WORK ORDER: Every record here needs to be retyped exactly.

PROVIDED DATA:
· · · · · · ·
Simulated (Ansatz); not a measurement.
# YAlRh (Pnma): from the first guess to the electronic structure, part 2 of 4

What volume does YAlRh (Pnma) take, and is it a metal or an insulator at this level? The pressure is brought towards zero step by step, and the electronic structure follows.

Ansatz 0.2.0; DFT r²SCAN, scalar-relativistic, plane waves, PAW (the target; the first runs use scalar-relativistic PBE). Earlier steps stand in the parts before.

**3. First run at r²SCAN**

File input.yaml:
· · · · · · ·

EXERCISE RESPONSE:
Simulated (Ansatz); not a measurement.
# YAlRh (Pnma): from the first guess to the electronic structure, part 2 of 4

What volume does YAlRh (Pnma) take, and is it a metal or an insulator at this level? The pressure is brought towards zero step by step, and the electronic structure follows.

Ansatz 0.2.0; DFT r²SCAN, scalar-relativistic, plane waves, PAW (the target; the first runs use scalar-relativistic PBE). Earlier steps stand in the parts before.

**3. First run at r²SCAN**

File input.yaml:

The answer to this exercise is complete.